[Dataset content]
- - -
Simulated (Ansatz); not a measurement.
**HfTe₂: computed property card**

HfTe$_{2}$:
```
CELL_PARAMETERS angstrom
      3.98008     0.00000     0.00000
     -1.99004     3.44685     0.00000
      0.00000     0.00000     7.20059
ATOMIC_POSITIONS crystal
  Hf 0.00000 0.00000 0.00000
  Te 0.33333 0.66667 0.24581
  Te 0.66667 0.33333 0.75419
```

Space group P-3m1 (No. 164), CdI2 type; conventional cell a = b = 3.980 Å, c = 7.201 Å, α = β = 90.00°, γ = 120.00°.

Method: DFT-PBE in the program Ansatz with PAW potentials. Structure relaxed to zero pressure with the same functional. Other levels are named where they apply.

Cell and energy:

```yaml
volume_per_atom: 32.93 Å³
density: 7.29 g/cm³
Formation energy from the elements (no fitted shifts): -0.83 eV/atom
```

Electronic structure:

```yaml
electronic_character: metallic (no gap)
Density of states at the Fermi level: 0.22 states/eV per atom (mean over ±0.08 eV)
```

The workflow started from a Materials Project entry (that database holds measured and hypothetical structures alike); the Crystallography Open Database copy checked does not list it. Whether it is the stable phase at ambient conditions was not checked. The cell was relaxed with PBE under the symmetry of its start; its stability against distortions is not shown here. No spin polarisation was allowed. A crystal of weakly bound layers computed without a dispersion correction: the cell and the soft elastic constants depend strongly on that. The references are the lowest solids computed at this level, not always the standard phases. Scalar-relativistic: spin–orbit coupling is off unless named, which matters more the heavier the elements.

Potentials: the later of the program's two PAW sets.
- - -

[Required action] An exact transcription of every record above is required.

[Written reply]
Simulated (Ansatz); not a measurement.
**HfTe₂: computed property card**

HfTe$_{2}$:
```
CELL_PARAMETERS angstrom
      3.98008     0.00000     0.00000
     -1.99004     3.44685     0.00000
      0.00000     0.00000     7.20059
ATOMIC_POSITIONS crystal
  Hf 0.00000 0.00000 0.00000
  Te 0.33333 0.66667 0.24581
  Te 0.66667 0.33333 0.75419
```

Space group P-3m1 (No. 164), CdI2 type; conventional cell a = b = 3.980 Å, c = 7.201 Å, α = β = 90.00°, γ = 120.00°.

Method: DFT-PBE in the program Ansatz with PAW potentials. Structure relaxed to zero pressure with the same functional. Other levels are named where they apply.

Cell and energy:

```yaml
volume_per_atom: 32.93 Å³
density: 7.29 g/cm³
Formation energy from the elements (no fitted shifts): -0.83 eV/atom
```

Electronic structure:

```yaml
electronic_character: metallic (no gap)
Density of states at the Fermi level: 0.22 states/eV per atom (mean over ±0.08 eV)
```

The workflow started from a Materials Project entry (that database holds measured and hypothetical structures alike); the Crystallography Open Database copy checked does not list it. Whether it is the stable phase at ambient conditions was not checked. The cell was relaxed with PBE under the symmetry of its start; its stability against distortions is not shown here. No spin polarisation was allowed. A crystal of weakly bound layers computed without a dispersion correction: the cell and the soft elastic constants depend strongly on that. The references are the lowest solids computed at this level, not always the standard phases. Scalar-relativistic: spin–orbit coupling is off unless named, which matters more the heavier the elements.

Potentials: the later of the program's two PAW sets.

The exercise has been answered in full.